----- Material shown -----

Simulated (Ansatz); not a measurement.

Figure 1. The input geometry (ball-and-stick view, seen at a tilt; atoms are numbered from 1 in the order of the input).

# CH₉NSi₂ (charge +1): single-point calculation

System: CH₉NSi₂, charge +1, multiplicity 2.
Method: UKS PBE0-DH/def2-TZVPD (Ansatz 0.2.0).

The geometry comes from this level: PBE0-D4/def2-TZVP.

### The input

-----

— Assigned task —
All of the data needs to be reproduced exactly, with no line missing.

— Expected answer —
Simulated (Ansatz); not a measurement.

Figure 1. The input geometry (ball-and-stick view, seen at a tilt; atoms are numbered from 1 in the order of the input).

# CH₉NSi₂ (charge +1): single-point calculation

System: CH₉NSi₂, charge +1, multiplicity 2.
Method: UKS PBE0-DH/def2-TZVPD (Ansatz 0.2.0).

The geometry comes from this level: PBE0-D4/def2-TZVP.

### The input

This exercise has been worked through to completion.